EXCERPTED RECORDS Block Start

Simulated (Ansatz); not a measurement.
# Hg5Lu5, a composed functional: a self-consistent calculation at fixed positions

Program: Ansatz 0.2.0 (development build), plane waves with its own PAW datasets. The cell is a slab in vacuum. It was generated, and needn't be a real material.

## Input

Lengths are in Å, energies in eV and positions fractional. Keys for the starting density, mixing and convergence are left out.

EXCERPTED RECORDS Block End

Nothing but the lines from the top of the records down to the line with "# Hg5Lu5, a" belongs in the answer; repeat them exactly.

Simulated (Ansatz); not a measurement.
# Hg5Lu5, a composed functional: a self-consistent calculation at fixed positions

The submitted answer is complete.